Listed entries below:

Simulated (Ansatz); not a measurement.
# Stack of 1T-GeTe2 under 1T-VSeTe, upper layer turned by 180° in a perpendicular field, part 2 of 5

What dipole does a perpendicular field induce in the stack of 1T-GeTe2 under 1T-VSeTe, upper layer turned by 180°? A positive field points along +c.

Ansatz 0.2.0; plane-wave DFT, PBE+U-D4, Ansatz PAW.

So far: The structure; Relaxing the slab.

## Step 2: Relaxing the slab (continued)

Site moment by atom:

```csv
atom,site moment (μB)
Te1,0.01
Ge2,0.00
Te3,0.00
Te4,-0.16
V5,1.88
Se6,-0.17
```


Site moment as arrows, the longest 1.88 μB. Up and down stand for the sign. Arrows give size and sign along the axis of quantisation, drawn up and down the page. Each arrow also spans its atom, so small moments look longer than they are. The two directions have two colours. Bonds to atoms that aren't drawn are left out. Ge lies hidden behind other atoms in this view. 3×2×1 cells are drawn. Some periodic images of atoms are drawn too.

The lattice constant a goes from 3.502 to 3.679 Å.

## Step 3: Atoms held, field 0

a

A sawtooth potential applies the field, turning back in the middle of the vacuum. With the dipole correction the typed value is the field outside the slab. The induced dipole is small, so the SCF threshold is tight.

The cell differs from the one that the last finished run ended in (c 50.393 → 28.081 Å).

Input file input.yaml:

End of Listed entries.

**Required action:** Every line from the start of the material above through the line that contains "Ansatz 0.2.0; plane-wave" must be written out exactly, with both ends included.

**Expected answer:**
Simulated (Ansatz); not a measurement.
# Stack of 1T-GeTe2 under 1T-VSeTe, upper layer turned by 180° in a perpendicular field, part 2 of 5

What dipole does a perpendicular field induce in the stack of 1T-GeTe2 under 1T-VSeTe, upper layer turned by 180°? A positive field points along +c.

Ansatz 0.2.0; plane-wave DFT, PBE+U-D4, Ansatz PAW.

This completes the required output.